_MATERIAL SUPPLIED:_
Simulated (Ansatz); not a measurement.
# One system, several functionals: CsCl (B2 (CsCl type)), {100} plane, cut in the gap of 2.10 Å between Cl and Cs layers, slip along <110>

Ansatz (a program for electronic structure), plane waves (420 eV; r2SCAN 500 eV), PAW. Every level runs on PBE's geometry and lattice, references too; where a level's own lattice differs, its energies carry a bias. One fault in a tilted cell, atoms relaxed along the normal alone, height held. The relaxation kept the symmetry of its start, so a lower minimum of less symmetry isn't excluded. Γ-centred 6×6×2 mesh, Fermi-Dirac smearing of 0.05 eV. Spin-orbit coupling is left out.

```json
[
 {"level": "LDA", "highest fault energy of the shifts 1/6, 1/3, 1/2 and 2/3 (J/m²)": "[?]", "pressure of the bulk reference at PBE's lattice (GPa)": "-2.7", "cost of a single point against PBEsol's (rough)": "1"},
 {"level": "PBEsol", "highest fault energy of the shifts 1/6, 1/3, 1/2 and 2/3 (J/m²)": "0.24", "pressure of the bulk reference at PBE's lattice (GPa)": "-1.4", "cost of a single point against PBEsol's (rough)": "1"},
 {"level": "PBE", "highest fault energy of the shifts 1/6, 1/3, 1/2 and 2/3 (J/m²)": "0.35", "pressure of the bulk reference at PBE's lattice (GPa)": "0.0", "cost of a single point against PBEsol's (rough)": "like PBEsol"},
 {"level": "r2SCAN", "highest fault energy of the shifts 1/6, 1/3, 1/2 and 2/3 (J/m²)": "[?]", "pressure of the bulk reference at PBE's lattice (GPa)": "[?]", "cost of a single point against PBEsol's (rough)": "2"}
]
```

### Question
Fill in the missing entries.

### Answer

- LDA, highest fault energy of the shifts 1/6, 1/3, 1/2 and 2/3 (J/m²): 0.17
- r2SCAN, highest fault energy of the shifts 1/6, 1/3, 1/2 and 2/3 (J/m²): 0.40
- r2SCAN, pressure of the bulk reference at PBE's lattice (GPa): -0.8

_WORK ORDER:_ Find "Fill in the missing entries." in the entries above and copy that whole line exactly, then each line after it through the line that contains "- r2SCAN, highest".

_YOUR RESPONSE:_
Fill in the missing entries.

### Answer

- LDA, highest fault energy of the shifts 1/6, 1/3, 1/2 and 2/3 (J/m²): 0.17
- r2SCAN, highest fault energy of the shifts 1/6, 1/3, 1/2 and 2/3 (J/m²): 0.40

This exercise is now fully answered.